· · ·

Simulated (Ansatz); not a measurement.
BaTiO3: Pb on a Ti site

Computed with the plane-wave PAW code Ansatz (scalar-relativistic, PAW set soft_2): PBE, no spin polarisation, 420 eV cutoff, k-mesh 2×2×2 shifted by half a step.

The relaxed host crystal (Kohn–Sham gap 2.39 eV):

· · ·

Work order
Starting from the first line above, copy the data through to the last line exactly.

Written solution
Simulated (Ansatz); not a measurement.
BaTiO3: Pb on a Ti site

Computed with the plane-wave PAW code Ansatz (scalar-relativistic, PAW set soft_2): PBE, no spin polarisation, 420 eV cutoff, k-mesh 2×2×2 shifted by half a step.

The relaxed host crystal (Kohn–Sham gap 2.39 eV):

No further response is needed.